Work task »
Reproduce the listing verbatim through the line with "Method: DFT PBE, scalar-relativistic, plane".

BEGIN Supplied records
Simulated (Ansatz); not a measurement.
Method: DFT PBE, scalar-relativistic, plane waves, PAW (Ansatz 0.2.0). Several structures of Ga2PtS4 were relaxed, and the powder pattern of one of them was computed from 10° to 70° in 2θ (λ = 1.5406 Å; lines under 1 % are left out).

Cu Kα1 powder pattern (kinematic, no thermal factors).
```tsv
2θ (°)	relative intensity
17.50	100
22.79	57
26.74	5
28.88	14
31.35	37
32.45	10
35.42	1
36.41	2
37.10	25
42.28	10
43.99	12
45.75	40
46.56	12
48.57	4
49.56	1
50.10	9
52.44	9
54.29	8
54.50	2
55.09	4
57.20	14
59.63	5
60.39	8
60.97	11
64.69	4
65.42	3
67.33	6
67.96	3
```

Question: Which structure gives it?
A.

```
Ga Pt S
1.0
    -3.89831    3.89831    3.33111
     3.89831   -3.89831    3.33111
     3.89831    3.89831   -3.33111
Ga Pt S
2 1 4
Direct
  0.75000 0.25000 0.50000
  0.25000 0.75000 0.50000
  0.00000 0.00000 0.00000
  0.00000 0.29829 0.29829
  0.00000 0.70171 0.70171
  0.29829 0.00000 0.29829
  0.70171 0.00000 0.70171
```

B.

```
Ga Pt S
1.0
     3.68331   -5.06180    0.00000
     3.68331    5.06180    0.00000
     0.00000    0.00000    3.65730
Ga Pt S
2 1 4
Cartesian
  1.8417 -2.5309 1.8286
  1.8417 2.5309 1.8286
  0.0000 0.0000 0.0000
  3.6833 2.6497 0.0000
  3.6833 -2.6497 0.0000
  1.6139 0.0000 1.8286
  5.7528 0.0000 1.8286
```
END Supplied records

Exercise output »
Simulated (Ansatz); not a measurement.
Method: DFT PBE, scalar-relativistic, plane waves, PAW (Ansatz 0.2.0). Several structures of Ga2PtS4 were relaxed, and the powder pattern of one of them was computed from 10° to 70° in 2θ (λ = 1.5406 Å; lines under 1 % are left out).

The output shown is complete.